* _Activity_:
Nothing may differ between your reply and the listing that follows.

(Listed records begins)

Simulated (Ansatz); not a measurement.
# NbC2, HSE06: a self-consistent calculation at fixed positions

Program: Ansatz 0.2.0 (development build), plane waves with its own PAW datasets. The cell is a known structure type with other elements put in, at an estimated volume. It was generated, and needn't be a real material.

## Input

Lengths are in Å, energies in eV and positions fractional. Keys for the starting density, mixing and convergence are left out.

(Listed records ends)

* _Written solution_:
Simulated (Ansatz); not a measurement.
# NbC2, HSE06: a self-consistent calculation at fixed positions

Program: Ansatz 0.2.0 (development build), plane waves with its own PAW datasets. The cell is a known structure type with other elements put in, at an estimated volume. It was generated, and needn't be a real material.

## Input

Lengths are in Å, energies in eV and positions fractional. Keys for the starting density, mixing and convergence are left out.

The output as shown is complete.